__Assigned task__.
Reproduce the records below exactly as they appear.

__Provided records__.
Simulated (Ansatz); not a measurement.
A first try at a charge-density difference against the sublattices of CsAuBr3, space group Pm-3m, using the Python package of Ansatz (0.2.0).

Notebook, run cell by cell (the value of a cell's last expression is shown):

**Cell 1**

__Result__.
Simulated (Ansatz); not a measurement.
A first try at a charge-density difference against the sublattices of CsAuBr3, space group Pm-3m, using the Python package of Ansatz (0.2.0).

Notebook, run cell by cell (the value of a cell's last expression is shown):

**Cell 1**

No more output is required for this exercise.